- [ASSIGNED TASK] Please restate verbatim the lines that open the listing below, ending with the line in which "C–H (1.10 Å): ρ" occurs.

- [STUDY MATERIAL]
# # # # # # #

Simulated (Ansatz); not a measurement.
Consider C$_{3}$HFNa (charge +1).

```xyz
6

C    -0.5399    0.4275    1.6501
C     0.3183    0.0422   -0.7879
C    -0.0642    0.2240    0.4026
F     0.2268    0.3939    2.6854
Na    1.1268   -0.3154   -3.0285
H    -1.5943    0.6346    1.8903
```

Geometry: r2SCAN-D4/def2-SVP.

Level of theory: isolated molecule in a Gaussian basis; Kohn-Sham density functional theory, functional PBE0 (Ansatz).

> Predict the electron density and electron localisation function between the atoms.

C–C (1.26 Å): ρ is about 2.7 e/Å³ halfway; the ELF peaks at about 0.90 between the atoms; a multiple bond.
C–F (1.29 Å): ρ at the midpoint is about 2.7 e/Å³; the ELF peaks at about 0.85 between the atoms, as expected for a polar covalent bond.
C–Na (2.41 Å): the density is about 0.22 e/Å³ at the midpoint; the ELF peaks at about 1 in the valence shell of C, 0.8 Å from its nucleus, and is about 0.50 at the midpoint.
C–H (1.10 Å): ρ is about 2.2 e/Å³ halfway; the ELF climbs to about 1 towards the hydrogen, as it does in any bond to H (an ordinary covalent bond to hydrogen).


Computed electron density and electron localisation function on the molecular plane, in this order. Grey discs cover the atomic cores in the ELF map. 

# # # # # # #

- [EXERCISE ANSWER]
Simulated (Ansatz); not a measurement.
Consider C$_{3}$HFNa (charge +1).

```xyz
6

C    -0.5399    0.4275    1.6501
C     0.3183    0.0422   -0.7879
C    -0.0642    0.2240    0.4026
F     0.2268    0.3939    2.6854
Na    1.1268   -0.3154   -3.0285
H    -1.5943    0.6346    1.8903
```

Geometry: r2SCAN-D4/def2-SVP.

Level of theory: isolated molecule in a Gaussian basis; Kohn-Sham density functional theory, functional PBE0 (Ansatz).

> Predict the electron density and electron localisation function between the atoms.

C–C (1.26 Å): ρ is about 2.7 e/Å³ halfway; the ELF peaks at about 0.90 between the atoms; a multiple bond.
C–F (1.29 Å): ρ at the midpoint is about 2.7 e/Å³; the ELF peaks at about 0.85 between the atoms, as expected for a polar covalent bond.
C–Na (2.41 Å): the density is about 0.22 e/Å³ at the midpoint; the ELF peaks at about 1 in the valence shell of C, 0.8 Å from its nucleus, and is about 0.50 at the midpoint.
C–H (1.10 Å): ρ is about 2.2 e/Å³ halfway; the ELF climbs to about 1 towards the hydrogen, as it does in any bond to H (an ordinary covalent bond to hydrogen).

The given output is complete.